______

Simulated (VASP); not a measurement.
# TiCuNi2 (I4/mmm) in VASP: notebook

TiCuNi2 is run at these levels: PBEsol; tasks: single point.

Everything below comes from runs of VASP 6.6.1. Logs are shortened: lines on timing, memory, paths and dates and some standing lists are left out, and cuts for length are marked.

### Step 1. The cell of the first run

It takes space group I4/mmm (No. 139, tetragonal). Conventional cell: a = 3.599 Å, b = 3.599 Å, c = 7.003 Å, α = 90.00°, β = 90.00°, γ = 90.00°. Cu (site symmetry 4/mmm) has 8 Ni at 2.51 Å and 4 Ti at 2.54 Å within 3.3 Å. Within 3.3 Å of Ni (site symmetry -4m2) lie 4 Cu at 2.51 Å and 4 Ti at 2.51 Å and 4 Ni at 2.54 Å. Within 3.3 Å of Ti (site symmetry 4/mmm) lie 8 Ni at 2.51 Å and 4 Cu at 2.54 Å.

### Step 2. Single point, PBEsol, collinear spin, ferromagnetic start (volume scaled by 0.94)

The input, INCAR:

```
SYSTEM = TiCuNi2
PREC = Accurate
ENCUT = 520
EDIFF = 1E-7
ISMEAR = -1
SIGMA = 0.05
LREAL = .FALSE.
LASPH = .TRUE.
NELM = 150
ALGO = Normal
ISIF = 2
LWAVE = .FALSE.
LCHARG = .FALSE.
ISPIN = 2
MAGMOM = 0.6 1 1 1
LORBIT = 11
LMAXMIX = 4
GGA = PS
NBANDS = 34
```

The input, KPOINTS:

______

BRIEF: Whatever the number of entries above, each one is to be copied exactly.

EXERCISE OUTPUT:
Simulated (VASP); not a measurement.
# TiCuNi2 (I4/mmm) in VASP: notebook

TiCuNi2 is run at these levels: PBEsol; tasks: single point.

Everything below comes from runs of VASP 6.6.1. Logs are shortened: lines on timing, memory, paths and dates and some standing lists are left out, and cuts for length are marked.

### Step 1. The cell of the first run

It takes space group I4/mmm (No. 139, tetragonal). Conventional cell: a = 3.599 Å, b = 3.599 Å, c = 7.003 Å, α = 90.00°, β = 90.00°, γ = 90.00°. Cu (site symmetry 4/mmm) has 8 Ni at 2.51 Å and 4 Ti at 2.54 Å within 3.3 Å. Within 3.3 Å of Ni (site symmetry -4m2) lie 4 Cu at 2.51 Å and 4 Ti at 2.51 Å and 4 Ni at 2.54 Å. Within 3.3 Å of Ti (site symmetry 4/mmm) lie 8 Ni at 2.51 Å and 4 Cu at 2.54 Å.

### Step 2. Single point, PBEsol, collinear spin, ferromagnetic start (volume scaled by 0.94)

The input, INCAR:

```
SYSTEM = TiCuNi2
PREC = Accurate
ENCUT = 520
EDIFF = 1E-7
ISMEAR = -1
SIGMA = 0.05
LREAL = .FALSE.
LASPH = .TRUE.
NELM = 150
ALGO = Normal
ISIF = 2
LWAVE = .FALSE.
LCHARG = .FALSE.
ISPIN = 2
MAGMOM = 0.6 1 1 1
LORBIT = 11
LMAXMIX = 4
GGA = PS
NBANDS = 34
```

The input, KPOINTS:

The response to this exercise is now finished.